REQUIREMENT
Lines from the beginning of the data through the line containing "The cell comes" are to be copied exactly, with no other line included.

##### DATASET #####

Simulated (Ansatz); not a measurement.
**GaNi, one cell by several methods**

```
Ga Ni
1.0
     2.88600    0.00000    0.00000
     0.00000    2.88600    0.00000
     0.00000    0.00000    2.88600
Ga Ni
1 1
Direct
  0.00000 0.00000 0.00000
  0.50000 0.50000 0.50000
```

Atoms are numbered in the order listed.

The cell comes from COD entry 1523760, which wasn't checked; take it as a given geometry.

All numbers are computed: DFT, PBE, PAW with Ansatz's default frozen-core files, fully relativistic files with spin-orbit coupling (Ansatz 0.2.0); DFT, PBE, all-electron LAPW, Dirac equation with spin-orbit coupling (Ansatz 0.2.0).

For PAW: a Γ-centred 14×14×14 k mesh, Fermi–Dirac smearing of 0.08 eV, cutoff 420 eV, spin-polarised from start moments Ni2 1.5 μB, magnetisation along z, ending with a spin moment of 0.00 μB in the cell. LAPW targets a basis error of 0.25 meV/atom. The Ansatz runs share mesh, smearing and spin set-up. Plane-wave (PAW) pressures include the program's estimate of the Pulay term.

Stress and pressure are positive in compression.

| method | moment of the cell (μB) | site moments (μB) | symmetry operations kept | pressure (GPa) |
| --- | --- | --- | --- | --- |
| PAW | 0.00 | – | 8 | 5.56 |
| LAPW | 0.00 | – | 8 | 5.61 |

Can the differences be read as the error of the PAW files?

#####

RESPONSE BOX
Simulated (Ansatz); not a measurement.
**GaNi, one cell by several methods**

```
Ga Ni
1.0
     2.88600    0.00000    0.00000
     0.00000    2.88600    0.00000
     0.00000    0.00000    2.88600
Ga Ni
1 1
Direct
  0.00000 0.00000 0.00000
  0.50000 0.50000 0.50000
```

Atoms are numbered in the order listed.

The cell comes from COD entry 1523760, which wasn't checked; take it as a given geometry.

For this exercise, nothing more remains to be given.